- - -
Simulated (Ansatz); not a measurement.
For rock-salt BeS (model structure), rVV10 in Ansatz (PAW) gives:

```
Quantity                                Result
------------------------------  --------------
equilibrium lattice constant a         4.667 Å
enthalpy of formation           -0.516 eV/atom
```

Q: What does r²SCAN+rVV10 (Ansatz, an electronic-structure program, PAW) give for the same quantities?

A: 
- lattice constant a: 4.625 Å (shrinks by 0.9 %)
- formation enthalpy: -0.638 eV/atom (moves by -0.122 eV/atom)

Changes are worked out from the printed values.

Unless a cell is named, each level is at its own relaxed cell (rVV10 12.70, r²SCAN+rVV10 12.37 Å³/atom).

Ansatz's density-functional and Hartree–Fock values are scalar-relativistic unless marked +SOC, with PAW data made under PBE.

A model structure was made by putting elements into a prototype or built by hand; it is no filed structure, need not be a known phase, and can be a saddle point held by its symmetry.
- - -

* Work task
Above are the records. Print exactly, and only, the lines from the line with "- formation enthalpy: -0.638" to the line with "Ansatz's density-functional and", both inclusive.

* Expected answer
- formation enthalpy: -0.638 eV/atom (moves by -0.122 eV/atom)

Changes are worked out from the printed values.

Unless a cell is named, each level is at its own relaxed cell (rVV10 12.70, r²SCAN+rVV10 12.37 Å³/atom).

Ansatz's density-functional and Hartree–Fock values are scalar-relativistic unless marked +SOC, with PAW data made under PBE.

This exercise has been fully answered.